═════ Entries provided ═════
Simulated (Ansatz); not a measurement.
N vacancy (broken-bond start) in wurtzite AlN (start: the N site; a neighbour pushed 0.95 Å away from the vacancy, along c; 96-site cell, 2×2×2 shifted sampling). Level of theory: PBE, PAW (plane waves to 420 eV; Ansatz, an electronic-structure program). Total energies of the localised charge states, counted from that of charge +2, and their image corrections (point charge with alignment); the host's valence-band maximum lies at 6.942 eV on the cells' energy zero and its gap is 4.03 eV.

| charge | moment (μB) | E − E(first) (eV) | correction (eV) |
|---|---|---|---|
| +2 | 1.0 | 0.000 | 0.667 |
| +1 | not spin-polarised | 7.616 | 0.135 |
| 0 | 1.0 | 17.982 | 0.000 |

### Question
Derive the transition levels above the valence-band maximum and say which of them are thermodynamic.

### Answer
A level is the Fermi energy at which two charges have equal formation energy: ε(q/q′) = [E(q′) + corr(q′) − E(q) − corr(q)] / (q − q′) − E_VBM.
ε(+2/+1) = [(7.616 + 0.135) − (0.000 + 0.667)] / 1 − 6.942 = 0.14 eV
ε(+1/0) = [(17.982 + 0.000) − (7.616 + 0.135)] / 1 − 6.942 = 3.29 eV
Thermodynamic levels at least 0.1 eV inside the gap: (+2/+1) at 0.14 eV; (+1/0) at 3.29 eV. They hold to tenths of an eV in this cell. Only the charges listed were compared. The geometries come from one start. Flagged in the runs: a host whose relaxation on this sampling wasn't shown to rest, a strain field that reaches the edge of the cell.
═════

• [Assignment]: Set down the lines of the listing above verbatim, first line through the line containing "ε(+1/0) = [(17.982", inclusive; add no other lines.

• [Exercise answer]:
Simulated (Ansatz); not a measurement.
N vacancy (broken-bond start) in wurtzite AlN (start: the N site; a neighbour pushed 0.95 Å away from the vacancy, along c; 96-site cell, 2×2×2 shifted sampling). Level of theory: PBE, PAW (plane waves to 420 eV; Ansatz, an electronic-structure program). Total energies of the localised charge states, counted from that of charge +2, and their image corrections (point charge with alignment); the host's valence-band maximum lies at 6.942 eV on the cells' energy zero and its gap is 4.03 eV.

| charge | moment (μB) | E − E(first) (eV) | correction (eV) |
|---|---|---|---|
| +2 | 1.0 | 0.000 | 0.667 |
| +1 | not spin-polarised | 7.616 | 0.135 |
| 0 | 1.0 | 17.982 | 0.000 |

### Question
Derive the transition levels above the valence-band maximum and say which of them are thermodynamic.

### Answer
A level is the Fermi energy at which two charges have equal formation energy: ε(q/q′) = [E(q′) + corr(q′) − E(q) − corr(q)] / (q − q′) − E_VBM.
ε(+2/+1) = [(7.616 + 0.135) − (0.000 + 0.667)] / 1 − 6.942 = 0.14 eV
ε(+1/0) = [(17.982 + 0.000) − (7.616 + 0.135)] / 1 − 6.942 = 3.29 eV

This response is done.